EXTRACTED RECORDS:
#####
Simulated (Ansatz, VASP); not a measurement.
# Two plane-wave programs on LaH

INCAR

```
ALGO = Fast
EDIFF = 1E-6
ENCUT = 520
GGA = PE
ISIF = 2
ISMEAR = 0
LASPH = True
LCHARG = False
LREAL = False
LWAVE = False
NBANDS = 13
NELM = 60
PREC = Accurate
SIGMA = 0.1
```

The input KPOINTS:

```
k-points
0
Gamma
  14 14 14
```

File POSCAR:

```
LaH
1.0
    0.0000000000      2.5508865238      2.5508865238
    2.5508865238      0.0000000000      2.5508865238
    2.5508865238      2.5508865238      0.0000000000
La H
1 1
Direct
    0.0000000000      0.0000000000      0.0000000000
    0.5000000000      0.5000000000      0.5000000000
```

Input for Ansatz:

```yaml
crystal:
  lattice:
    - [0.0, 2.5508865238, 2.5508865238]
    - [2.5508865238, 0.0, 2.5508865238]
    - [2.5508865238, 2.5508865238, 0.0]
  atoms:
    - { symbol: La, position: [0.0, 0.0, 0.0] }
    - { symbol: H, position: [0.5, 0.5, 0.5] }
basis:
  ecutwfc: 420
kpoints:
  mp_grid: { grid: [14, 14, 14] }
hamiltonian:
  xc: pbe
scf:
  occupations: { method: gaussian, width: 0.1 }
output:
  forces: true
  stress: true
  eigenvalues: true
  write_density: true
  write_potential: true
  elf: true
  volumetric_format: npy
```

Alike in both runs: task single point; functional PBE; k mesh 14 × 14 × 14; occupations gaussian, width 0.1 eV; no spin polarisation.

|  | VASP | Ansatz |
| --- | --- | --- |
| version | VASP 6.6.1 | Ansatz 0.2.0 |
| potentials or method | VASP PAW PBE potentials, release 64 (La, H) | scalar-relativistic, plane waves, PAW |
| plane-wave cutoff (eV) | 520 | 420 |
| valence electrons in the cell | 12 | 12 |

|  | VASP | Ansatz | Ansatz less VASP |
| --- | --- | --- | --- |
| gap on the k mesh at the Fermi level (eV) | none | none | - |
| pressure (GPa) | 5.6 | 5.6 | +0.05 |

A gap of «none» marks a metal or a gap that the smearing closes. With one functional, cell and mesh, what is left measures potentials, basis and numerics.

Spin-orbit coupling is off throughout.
#####

Reproduce only the lines above spanning from the line containing "waves, PAW |" through the line containing "5.6 | +0.05 |", word for word.

RESPONSE:
| potentials or method | VASP PAW PBE potentials, release 64 (La, H) | scalar-relativistic, plane waves, PAW |
| plane-wave cutoff (eV) | 520 | 420 |
| valence electrons in the cell | 12 | 12 |

|  | VASP | Ansatz | Ansatz less VASP |
| --- | --- | --- | --- |
| gap on the k mesh at the Fermi level (eV) | none | none | - |
| pressure (GPa) | 5.6 | 5.6 | +0.05 |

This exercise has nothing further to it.